[ASSIGNED TASK] Write out exactly the lines of the material below, beginning at the top and ending at the line that contains "## 2. A single-point".

╭──

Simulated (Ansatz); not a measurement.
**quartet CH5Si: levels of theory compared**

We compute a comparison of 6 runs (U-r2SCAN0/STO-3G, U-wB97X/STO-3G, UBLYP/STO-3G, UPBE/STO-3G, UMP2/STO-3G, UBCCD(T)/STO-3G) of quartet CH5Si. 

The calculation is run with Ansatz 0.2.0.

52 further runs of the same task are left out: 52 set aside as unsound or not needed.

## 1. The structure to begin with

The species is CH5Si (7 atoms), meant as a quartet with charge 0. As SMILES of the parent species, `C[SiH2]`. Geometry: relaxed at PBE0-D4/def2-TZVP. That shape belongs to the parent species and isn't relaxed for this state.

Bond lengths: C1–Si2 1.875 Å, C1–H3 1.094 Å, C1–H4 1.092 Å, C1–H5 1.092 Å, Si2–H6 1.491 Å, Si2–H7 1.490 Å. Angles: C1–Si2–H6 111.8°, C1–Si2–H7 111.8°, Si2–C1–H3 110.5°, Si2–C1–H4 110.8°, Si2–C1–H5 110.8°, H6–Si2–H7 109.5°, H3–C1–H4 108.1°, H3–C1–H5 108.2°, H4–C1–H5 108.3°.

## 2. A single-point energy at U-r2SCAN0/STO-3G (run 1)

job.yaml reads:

╰──

[YOUR SOLUTION]
Simulated (Ansatz); not a measurement.
**quartet CH5Si: levels of theory compared**

We compute a comparison of 6 runs (U-r2SCAN0/STO-3G, U-wB97X/STO-3G, UBLYP/STO-3G, UPBE/STO-3G, UMP2/STO-3G, UBCCD(T)/STO-3G) of quartet CH5Si. 

The calculation is run with Ansatz 0.2.0.

52 further runs of the same task are left out: 52 set aside as unsound or not needed.

## 1. The structure to begin with

The species is CH5Si (7 atoms), meant as a quartet with charge 0. As SMILES of the parent species, `C[SiH2]`. Geometry: relaxed at PBE0-D4/def2-TZVP. That shape belongs to the parent species and isn't relaxed for this state.

Bond lengths: C1–Si2 1.875 Å, C1–H3 1.094 Å, C1–H4 1.092 Å, C1–H5 1.092 Å, Si2–H6 1.491 Å, Si2–H7 1.490 Å. Angles: C1–Si2–H6 111.8°, C1–Si2–H7 111.8°, Si2–C1–H3 110.5°, Si2–C1–H4 110.8°, Si2–C1–H5 110.8°, H6–Si2–H7 109.5°, H3–C1–H4 108.1°, H3–C1–H5 108.2°, H4–C1–H5 108.3°.

## 2. A single-point energy at U-r2SCAN0/STO-3G (run 1)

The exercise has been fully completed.